(Assignment)
Of all the entries below, only the lines from the one with "atom | 15.84 Å³ |" up to and including the one with "cell) -1.23 |" are to be duplicated exactly.

::: Data supplied

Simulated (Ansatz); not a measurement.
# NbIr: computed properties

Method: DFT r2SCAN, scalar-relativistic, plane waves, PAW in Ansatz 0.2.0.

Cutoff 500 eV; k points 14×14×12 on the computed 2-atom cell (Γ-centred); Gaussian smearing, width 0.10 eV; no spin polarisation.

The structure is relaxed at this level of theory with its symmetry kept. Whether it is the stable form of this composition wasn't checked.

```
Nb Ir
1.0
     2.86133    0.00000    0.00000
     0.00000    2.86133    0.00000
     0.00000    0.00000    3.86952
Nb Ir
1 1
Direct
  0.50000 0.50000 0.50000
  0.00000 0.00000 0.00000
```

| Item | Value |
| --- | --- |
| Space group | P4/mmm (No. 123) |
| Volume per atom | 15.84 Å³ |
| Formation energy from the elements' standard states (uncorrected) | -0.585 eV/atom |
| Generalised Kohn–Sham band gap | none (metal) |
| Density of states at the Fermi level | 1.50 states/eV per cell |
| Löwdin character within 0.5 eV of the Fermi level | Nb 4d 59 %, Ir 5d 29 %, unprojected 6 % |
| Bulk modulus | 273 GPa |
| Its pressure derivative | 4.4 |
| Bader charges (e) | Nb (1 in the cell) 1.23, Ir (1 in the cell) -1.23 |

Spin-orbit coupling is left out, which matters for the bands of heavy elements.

::::::

(Exercise solution)
| Volume per atom | 15.84 Å³ |
| Formation energy from the elements' standard states (uncorrected) | -0.585 eV/atom |
| Generalised Kohn–Sham band gap | none (metal) |
| Density of states at the Fermi level | 1.50 states/eV per cell |
| Löwdin character within 0.5 eV of the Fermi level | Nb 4d 59 %, Ir 5d 29 %, unprojected 6 % |
| Bulk modulus | 273 GPa |
| Its pressure derivative | 4.4 |
| Bader charges (e) | Nb (1 in the cell) 1.23, Ir (1 in the cell) -1.23 |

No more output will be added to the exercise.